**Information supplied**

*** Block opens ***

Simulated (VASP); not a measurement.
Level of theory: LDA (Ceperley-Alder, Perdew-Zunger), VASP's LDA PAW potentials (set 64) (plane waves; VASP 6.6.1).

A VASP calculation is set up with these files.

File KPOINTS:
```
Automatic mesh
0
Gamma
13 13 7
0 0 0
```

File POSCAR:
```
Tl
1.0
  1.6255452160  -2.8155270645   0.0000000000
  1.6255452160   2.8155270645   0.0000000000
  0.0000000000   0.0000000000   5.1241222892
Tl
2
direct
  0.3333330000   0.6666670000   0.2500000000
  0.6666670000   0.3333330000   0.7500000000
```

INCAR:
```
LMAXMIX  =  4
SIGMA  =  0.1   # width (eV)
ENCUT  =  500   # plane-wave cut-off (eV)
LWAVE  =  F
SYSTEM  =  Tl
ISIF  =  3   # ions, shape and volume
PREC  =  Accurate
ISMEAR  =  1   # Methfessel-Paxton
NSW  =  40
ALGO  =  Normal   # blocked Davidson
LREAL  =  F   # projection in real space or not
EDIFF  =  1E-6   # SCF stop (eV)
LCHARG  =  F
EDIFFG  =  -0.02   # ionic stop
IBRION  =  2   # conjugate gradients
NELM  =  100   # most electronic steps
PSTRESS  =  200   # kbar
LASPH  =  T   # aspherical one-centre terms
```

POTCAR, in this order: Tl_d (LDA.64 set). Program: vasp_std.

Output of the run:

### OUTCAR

*** Block closes ***

Restate word for word the lines above, beginning at the first one and ending at the line that carries "Output of the".

**Exercise output**
Simulated (VASP); not a measurement.
Level of theory: LDA (Ceperley-Alder, Perdew-Zunger), VASP's LDA PAW potentials (set 64) (plane waves; VASP 6.6.1).

A VASP calculation is set up with these files.

File KPOINTS:
```
Automatic mesh
0
Gamma
13 13 7
0 0 0
```

File POSCAR:
```
Tl
1.0
  1.6255452160  -2.8155270645   0.0000000000
  1.6255452160   2.8155270645   0.0000000000
  0.0000000000   0.0000000000   5.1241222892
Tl
2
direct
  0.3333330000   0.6666670000   0.2500000000
  0.6666670000   0.3333330000   0.7500000000
```

INCAR:
```
LMAXMIX  =  4
SIGMA  =  0.1   # width (eV)
ENCUT  =  500   # plane-wave cut-off (eV)
LWAVE  =  F
SYSTEM  =  Tl
ISIF  =  3   # ions, shape and volume
PREC  =  Accurate
ISMEAR  =  1   # Methfessel-Paxton
NSW  =  40
ALGO  =  Normal   # blocked Davidson
LREAL  =  F   # projection in real space or not
EDIFF  =  1E-6   # SCF stop (eV)
LCHARG  =  F
EDIFFG  =  -0.02   # ionic stop
IBRION  =  2   # conjugate gradients
NELM  =  100   # most electronic steps
PSTRESS  =  200   # kbar
LASPH  =  T   # aspherical one-centre terms
```

POTCAR, in this order: Tl_d (LDA.64 set). Program: vasp_std.

Output of the run:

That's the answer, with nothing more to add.